§ ACTIVITY
Your job is to reproduce all of the data exactly.

☆ ☆ ☆
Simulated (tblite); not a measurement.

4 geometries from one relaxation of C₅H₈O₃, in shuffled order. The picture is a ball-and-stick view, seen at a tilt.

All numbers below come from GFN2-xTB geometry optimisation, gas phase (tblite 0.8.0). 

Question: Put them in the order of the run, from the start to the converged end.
☆ ☆ ☆

§ TASK SOLUTION
Simulated (tblite); not a measurement.

4 geometries from one relaxation of C₅H₈O₃, in shuffled order. The picture is a ball-and-stick view, seen at a tilt.

All numbers below come from GFN2-xTB geometry optimisation, gas phase (tblite 0.8.0). 

Question: Put them in the order of the run, from the start to the converged end.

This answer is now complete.